= Beginning of Section =

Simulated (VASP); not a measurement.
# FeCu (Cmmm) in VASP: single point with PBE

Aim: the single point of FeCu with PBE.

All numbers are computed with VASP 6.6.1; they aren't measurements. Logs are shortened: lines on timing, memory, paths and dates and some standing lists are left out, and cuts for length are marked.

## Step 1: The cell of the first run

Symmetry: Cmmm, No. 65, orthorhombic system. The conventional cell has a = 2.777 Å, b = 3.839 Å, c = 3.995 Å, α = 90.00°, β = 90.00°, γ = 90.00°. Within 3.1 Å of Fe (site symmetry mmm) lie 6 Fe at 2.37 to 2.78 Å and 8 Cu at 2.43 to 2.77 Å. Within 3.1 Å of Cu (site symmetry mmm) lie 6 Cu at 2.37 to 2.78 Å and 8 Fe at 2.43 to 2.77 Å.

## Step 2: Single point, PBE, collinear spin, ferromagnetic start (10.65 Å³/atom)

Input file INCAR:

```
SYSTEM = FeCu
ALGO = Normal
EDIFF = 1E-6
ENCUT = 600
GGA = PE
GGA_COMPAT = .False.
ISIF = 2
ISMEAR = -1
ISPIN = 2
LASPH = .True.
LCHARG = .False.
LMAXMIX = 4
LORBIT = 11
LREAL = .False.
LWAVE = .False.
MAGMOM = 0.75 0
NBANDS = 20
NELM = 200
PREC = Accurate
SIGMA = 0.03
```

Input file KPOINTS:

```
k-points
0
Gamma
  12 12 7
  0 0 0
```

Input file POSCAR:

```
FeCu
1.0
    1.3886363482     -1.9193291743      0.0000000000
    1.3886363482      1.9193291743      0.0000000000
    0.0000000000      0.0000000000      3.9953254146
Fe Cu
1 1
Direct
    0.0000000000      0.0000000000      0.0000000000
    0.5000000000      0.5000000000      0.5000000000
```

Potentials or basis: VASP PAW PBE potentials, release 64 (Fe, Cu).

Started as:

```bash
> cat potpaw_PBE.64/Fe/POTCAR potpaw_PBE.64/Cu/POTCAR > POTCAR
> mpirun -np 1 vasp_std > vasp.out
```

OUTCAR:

= End of Section =

● Task item
Take the listing above from its first line through the line containing "## Step 1: The cell of the first run", and transcribe that stretch exactly, with no other lines.

● Written answer
Simulated (VASP); not a measurement.
# FeCu (Cmmm) in VASP: single point with PBE

Aim: the single point of FeCu with PBE.

All numbers are computed with VASP 6.6.1; they aren't measurements. Logs are shortened: lines on timing, memory, paths and dates and some standing lists are left out, and cuts for length are marked.

## Step 1: The cell of the first run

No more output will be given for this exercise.